★ ★ ★ ★ ★

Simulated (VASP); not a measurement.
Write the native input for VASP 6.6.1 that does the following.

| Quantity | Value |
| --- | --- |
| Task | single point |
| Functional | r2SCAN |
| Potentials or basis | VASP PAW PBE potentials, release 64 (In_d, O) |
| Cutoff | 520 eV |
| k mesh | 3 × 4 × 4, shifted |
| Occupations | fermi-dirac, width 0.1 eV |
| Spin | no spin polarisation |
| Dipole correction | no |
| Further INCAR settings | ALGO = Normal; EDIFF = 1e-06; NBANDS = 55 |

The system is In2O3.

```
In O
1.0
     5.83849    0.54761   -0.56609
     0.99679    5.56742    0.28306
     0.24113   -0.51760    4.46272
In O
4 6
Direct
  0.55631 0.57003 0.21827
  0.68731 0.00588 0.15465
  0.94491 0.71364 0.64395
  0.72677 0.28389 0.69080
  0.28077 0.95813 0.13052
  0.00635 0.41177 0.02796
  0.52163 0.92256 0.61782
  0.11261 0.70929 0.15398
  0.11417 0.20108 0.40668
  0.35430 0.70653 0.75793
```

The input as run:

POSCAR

★ ★ ★ ★ ★

■ Exercise:
Output every line above so that it reads exactly as before.

■ Answer box:
Simulated (VASP); not a measurement.
Write the native input for VASP 6.6.1 that does the following.

| Quantity | Value |
| --- | --- |
| Task | single point |
| Functional | r2SCAN |
| Potentials or basis | VASP PAW PBE potentials, release 64 (In_d, O) |
| Cutoff | 520 eV |
| k mesh | 3 × 4 × 4, shifted |
| Occupations | fermi-dirac, width 0.1 eV |
| Spin | no spin polarisation |
| Dipole correction | no |
| Further INCAR settings | ALGO = Normal; EDIFF = 1e-06; NBANDS = 55 |

The system is In2O3.

```
In O
1.0
     5.83849    0.54761   -0.56609
     0.99679    5.56742    0.28306
     0.24113   -0.51760    4.46272
In O
4 6
Direct
  0.55631 0.57003 0.21827
  0.68731 0.00588 0.15465
  0.94491 0.71364 0.64395
  0.72677 0.28389 0.69080
  0.28077 0.95813 0.13052
  0.00635 0.41177 0.02796
  0.52163 0.92256 0.61782
  0.11261 0.70929 0.15398
  0.11417 0.20108 0.40668
  0.35430 0.70653 0.75793
```

The input as run:

POSCAR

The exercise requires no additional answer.